### PROVIDED DATA
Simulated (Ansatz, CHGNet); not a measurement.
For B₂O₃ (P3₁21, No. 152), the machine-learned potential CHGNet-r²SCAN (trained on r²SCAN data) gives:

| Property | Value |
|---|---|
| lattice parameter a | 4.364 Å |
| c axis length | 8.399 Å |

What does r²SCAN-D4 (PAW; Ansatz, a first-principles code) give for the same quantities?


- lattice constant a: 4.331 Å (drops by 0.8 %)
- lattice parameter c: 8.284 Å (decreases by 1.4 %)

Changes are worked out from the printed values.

### REQUIREMENT
Each of the records should be retyped exactly.

### PROBLEM SOLUTION
Simulated (Ansatz, CHGNet); not a measurement.
For B₂O₃ (P3₁21, No. 152), the machine-learned potential CHGNet-r²SCAN (trained on r²SCAN data) gives:

| Property | Value |
|---|---|
| lattice parameter a | 4.364 Å |
| c axis length | 8.399 Å |

What does r²SCAN-D4 (PAW; Ansatz, a first-principles code) give for the same quantities?


- lattice constant a: 4.331 Å (drops by 0.8 %)
- lattice parameter c: 8.284 Å (decreases by 1.4 %)

Changes are worked out from the printed values.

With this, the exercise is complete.